◆ ◆ ◆

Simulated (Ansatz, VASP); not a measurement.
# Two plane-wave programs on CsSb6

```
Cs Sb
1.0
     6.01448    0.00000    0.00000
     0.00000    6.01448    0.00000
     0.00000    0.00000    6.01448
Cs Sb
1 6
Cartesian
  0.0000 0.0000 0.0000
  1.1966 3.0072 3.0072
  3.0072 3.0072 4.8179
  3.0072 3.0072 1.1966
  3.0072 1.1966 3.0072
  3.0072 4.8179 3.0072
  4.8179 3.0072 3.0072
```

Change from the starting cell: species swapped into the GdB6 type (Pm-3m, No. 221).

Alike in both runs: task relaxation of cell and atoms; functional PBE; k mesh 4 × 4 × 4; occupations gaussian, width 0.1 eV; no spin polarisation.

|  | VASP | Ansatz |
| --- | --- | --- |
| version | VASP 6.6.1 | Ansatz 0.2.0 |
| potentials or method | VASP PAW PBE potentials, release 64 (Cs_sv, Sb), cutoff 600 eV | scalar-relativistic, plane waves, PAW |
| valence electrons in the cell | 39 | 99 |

◆ ◆ ◆

The material must be written out again in full and without changes.

Simulated (Ansatz, VASP); not a measurement.
# Two plane-wave programs on CsSb6

```
Cs Sb
1.0
     6.01448    0.00000    0.00000
     0.00000    6.01448    0.00000
     0.00000    0.00000    6.01448
Cs Sb
1 6
Cartesian
  0.0000 0.0000 0.0000
  1.1966 3.0072 3.0072
  3.0072 3.0072 4.8179
  3.0072 3.0072 1.1966
  3.0072 1.1966 3.0072
  3.0072 4.8179 3.0072
  4.8179 3.0072 3.0072
```

Change from the starting cell: species swapped into the GdB6 type (Pm-3m, No. 221).

Alike in both runs: task relaxation of cell and atoms; functional PBE; k mesh 4 × 4 × 4; occupations gaussian, width 0.1 eV; no spin polarisation.

|  | VASP | Ansatz |
| --- | --- | --- |
| version | VASP 6.6.1 | Ansatz 0.2.0 |
| potentials or method | VASP PAW PBE potentials, release 64 (Cs_sv, Sb), cutoff 600 eV | scalar-relativistic, plane waves, PAW |
| valence electrons in the cell | 39 | 99 |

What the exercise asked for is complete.